:: STUDY MATERIAL

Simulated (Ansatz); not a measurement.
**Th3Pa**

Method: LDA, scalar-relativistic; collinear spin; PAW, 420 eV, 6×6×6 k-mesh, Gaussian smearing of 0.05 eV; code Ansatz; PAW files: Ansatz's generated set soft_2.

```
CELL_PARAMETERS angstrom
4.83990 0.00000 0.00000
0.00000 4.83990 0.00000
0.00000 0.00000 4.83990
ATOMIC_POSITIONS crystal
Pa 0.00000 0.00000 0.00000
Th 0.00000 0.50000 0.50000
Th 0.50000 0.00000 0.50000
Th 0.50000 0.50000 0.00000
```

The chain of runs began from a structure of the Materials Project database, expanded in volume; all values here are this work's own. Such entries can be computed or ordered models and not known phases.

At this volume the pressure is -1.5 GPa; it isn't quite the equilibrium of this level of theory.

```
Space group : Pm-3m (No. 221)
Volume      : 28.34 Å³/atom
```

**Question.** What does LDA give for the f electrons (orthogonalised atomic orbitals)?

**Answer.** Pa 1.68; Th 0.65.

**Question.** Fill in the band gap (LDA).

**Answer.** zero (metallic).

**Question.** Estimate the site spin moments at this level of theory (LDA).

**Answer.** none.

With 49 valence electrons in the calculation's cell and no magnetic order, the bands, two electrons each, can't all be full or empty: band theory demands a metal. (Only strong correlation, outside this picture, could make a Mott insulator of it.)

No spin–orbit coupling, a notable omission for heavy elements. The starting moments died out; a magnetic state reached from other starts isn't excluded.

::::

**BRIEF:**
In the entries above, find the line with "Method: LDA, scalar-relativistic;" and the line with "With 49 valence", then set down exactly those two and every line between them, nothing else.

**WORKED SOLUTION:**
Method: LDA, scalar-relativistic; collinear spin; PAW, 420 eV, 6×6×6 k-mesh, Gaussian smearing of 0.05 eV; code Ansatz; PAW files: Ansatz's generated set soft_2.

```
CELL_PARAMETERS angstrom
4.83990 0.00000 0.00000
0.00000 4.83990 0.00000
0.00000 0.00000 4.83990
ATOMIC_POSITIONS crystal
Pa 0.00000 0.00000 0.00000
Th 0.00000 0.50000 0.50000
Th 0.50000 0.00000 0.50000
Th 0.50000 0.50000 0.00000
```

The chain of runs began from a structure of the Materials Project database, expanded in volume; all values here are this work's own. Such entries can be computed or ordered models and not known phases.

At this volume the pressure is -1.5 GPa; it isn't quite the equilibrium of this level of theory.

```
Space group : Pm-3m (No. 221)
Volume      : 28.34 Å³/atom
```

**Question.** What does LDA give for the f electrons (orthogonalised atomic orbitals)?

**Answer.** Pa 1.68; Th 0.65.

**Question.** Fill in the band gap (LDA).

**Answer.** zero (metallic).

**Question.** Estimate the site spin moments at this level of theory (LDA).

**Answer.** none.

With 49 valence electrons in the calculation's cell and no magnetic order, the bands, two electrons each, can't all be full or empty: band theory demands a metal. (Only strong correlation, outside this picture, could make a Mott insulator of it.)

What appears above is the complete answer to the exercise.